|---|

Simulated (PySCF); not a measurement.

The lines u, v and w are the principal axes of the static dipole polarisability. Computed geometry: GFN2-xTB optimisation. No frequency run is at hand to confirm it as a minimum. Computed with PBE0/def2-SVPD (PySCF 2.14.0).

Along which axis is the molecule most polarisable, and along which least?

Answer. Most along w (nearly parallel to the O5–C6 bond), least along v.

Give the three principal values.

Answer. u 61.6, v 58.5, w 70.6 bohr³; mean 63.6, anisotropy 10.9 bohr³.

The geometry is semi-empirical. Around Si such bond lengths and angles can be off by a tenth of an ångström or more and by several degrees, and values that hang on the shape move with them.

|---|

Nothing but an exact copy of the lines from the start of the entries through the line containing "Along which axis" belongs in the response.

Simulated (PySCF); not a measurement.

The lines u, v and w are the principal axes of the static dipole polarisability. Computed geometry: GFN2-xTB optimisation. No frequency run is at hand to confirm it as a minimum. Computed with PBE0/def2-SVPD (PySCF 2.14.0).

Along which axis is the molecule most polarisable, and along which least?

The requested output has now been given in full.